=====
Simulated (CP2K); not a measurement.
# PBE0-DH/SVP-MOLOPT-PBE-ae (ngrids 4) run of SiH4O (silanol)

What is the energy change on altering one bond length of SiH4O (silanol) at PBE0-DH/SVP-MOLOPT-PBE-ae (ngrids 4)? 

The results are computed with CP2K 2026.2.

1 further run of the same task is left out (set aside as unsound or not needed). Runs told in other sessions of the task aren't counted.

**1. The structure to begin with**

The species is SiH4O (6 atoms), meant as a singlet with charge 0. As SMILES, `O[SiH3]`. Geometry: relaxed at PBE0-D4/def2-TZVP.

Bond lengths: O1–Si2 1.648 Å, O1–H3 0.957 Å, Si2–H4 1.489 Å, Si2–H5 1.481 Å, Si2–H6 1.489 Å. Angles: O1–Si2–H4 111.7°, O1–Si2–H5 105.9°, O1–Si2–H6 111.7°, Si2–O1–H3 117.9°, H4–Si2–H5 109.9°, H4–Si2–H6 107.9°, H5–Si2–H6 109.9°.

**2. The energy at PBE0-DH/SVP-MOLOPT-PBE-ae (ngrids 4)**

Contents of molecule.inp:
=====

Above is a listing; print exactly its lines from the one with "# PBE0-DH/SVP-MOLOPT-PBE-ae (ngrids" through the one with "The species is", and no other lines.

# PBE0-DH/SVP-MOLOPT-PBE-ae (ngrids 4) run of SiH4O (silanol)

What is the energy change on altering one bond length of SiH4O (silanol) at PBE0-DH/SVP-MOLOPT-PBE-ae (ngrids 4)? 

The results are computed with CP2K 2026.2.

1 further run of the same task is left out (set aside as unsound or not needed). Runs told in other sessions of the task aren't counted.

**1. The structure to begin with**

The species is SiH4O (6 atoms), meant as a singlet with charge 0. As SMILES, `O[SiH3]`. Geometry: relaxed at PBE0-D4/def2-TZVP.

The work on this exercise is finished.